[Data listing]
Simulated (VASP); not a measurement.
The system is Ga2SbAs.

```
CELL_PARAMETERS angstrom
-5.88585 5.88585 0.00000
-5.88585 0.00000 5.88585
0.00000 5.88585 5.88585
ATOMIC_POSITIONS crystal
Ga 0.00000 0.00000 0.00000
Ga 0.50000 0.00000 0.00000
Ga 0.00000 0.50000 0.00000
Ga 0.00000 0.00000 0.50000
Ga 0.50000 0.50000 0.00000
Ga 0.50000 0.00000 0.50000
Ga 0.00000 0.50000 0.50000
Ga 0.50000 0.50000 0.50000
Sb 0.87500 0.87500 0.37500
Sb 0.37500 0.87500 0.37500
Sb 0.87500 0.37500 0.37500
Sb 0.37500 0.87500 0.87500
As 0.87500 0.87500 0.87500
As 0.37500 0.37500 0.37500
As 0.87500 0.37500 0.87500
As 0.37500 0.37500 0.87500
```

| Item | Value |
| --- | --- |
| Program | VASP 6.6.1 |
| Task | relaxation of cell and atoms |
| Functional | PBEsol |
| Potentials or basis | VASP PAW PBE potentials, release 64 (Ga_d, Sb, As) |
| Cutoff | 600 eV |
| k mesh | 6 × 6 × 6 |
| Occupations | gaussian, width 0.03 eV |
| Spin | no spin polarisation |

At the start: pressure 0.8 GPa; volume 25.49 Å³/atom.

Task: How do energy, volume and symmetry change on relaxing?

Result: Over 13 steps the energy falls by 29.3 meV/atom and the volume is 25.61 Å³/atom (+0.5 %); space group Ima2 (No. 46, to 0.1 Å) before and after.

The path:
[/Data listing]

**Brief**
Word for word, quote the lines of the material from the first line through the line with "Item | Value |", both ends included.

**Task response**
Simulated (VASP); not a measurement.
The system is Ga2SbAs.

```
CELL_PARAMETERS angstrom
-5.88585 5.88585 0.00000
-5.88585 0.00000 5.88585
0.00000 5.88585 5.88585
ATOMIC_POSITIONS crystal
Ga 0.00000 0.00000 0.00000
Ga 0.50000 0.00000 0.00000
Ga 0.00000 0.50000 0.00000
Ga 0.00000 0.00000 0.50000
Ga 0.50000 0.50000 0.00000
Ga 0.50000 0.00000 0.50000
Ga 0.00000 0.50000 0.50000
Ga 0.50000 0.50000 0.50000
Sb 0.87500 0.87500 0.37500
Sb 0.37500 0.87500 0.37500
Sb 0.87500 0.37500 0.37500
Sb 0.37500 0.87500 0.87500
As 0.87500 0.87500 0.87500
As 0.37500 0.37500 0.37500
As 0.87500 0.37500 0.87500
As 0.37500 0.37500 0.87500
```

| Item | Value |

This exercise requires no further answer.